_Record extracts:_
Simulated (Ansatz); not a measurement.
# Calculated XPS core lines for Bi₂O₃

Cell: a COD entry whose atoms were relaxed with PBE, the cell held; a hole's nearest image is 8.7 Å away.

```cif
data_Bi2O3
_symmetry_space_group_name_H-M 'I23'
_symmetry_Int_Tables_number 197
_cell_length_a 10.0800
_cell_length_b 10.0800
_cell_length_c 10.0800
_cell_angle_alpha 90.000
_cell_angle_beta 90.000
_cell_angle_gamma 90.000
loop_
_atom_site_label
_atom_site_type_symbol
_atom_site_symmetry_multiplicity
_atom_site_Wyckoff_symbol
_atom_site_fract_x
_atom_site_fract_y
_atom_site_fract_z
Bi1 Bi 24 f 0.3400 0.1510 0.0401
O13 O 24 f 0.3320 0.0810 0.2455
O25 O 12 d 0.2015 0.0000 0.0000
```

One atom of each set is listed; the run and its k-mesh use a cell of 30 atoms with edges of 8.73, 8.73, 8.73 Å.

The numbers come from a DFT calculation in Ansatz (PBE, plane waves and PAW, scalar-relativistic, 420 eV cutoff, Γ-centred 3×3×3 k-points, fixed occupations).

_Work instruction:_ Nothing in the material may change; reproduce it all.

_Your solution:_
Simulated (Ansatz); not a measurement.
# Calculated XPS core lines for Bi₂O₃

Cell: a COD entry whose atoms were relaxed with PBE, the cell held; a hole's nearest image is 8.7 Å away.

```cif
data_Bi2O3
_symmetry_space_group_name_H-M 'I23'
_symmetry_Int_Tables_number 197
_cell_length_a 10.0800
_cell_length_b 10.0800
_cell_length_c 10.0800
_cell_angle_alpha 90.000
_cell_angle_beta 90.000
_cell_angle_gamma 90.000
loop_
_atom_site_label
_atom_site_type_symbol
_atom_site_symmetry_multiplicity
_atom_site_Wyckoff_symbol
_atom_site_fract_x
_atom_site_fract_y
_atom_site_fract_z
Bi1 Bi 24 f 0.3400 0.1510 0.0401
O13 O 24 f 0.3320 0.0810 0.2455
O25 O 12 d 0.2015 0.0000 0.0000
```

One atom of each set is listed; the run and its k-mesh use a cell of 30 atoms with edges of 8.73, 8.73, 8.73 Å.

The numbers come from a DFT calculation in Ansatz (PBE, plane waves and PAW, scalar-relativistic, 420 eV cutoff, Γ-centred 3×3×3 k-points, fixed occupations).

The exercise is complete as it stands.